+ + + + +

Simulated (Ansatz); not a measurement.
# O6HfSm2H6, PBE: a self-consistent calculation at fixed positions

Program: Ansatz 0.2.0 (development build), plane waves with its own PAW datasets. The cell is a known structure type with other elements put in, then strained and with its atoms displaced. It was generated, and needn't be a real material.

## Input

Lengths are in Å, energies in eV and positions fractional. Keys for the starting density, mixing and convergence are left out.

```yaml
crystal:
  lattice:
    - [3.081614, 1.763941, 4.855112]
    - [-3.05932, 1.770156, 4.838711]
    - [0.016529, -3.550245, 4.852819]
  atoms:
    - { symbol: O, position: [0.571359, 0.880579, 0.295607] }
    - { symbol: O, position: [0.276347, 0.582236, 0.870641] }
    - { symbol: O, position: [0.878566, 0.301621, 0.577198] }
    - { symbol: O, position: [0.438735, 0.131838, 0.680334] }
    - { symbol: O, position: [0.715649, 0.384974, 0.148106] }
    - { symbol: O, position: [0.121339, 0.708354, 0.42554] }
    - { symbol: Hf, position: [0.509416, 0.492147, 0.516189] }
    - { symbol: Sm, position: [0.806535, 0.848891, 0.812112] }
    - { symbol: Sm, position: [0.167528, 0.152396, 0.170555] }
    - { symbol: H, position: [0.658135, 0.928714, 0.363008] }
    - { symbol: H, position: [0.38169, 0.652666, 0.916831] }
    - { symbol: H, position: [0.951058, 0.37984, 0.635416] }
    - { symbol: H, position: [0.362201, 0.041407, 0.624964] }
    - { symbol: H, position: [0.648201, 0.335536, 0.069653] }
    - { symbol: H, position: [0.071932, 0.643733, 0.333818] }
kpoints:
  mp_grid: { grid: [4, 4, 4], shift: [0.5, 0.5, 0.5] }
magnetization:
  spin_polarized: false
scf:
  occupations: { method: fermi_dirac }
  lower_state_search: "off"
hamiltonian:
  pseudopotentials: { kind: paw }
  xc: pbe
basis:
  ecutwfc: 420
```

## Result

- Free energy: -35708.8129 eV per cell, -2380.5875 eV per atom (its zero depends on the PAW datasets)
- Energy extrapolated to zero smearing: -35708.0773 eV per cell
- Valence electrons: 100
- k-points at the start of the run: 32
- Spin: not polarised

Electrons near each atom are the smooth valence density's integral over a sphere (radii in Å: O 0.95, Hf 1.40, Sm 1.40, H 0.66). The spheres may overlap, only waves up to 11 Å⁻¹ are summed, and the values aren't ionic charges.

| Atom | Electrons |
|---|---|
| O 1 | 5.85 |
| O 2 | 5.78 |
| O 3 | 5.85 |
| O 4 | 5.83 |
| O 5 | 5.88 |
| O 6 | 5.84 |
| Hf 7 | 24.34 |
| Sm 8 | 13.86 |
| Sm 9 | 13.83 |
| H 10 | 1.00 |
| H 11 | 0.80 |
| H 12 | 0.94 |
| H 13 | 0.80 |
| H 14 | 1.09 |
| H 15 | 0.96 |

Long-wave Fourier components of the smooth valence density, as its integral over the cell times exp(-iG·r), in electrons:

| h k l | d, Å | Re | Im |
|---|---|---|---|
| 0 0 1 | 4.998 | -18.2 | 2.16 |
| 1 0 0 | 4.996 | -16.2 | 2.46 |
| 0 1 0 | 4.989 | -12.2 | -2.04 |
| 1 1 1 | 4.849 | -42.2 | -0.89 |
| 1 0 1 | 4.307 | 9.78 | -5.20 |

+ + + + +

- _BRIEF_: When you reach the line with "- Valence electrons: 100" in the records above, start writing out lines exactly, and stop once the line with "- Spin: not polarised" has been written; include nothing else.

- _WRITTEN RESPONSE_:
- Valence electrons: 100
- k-points at the start of the run: 32
- Spin: not polarised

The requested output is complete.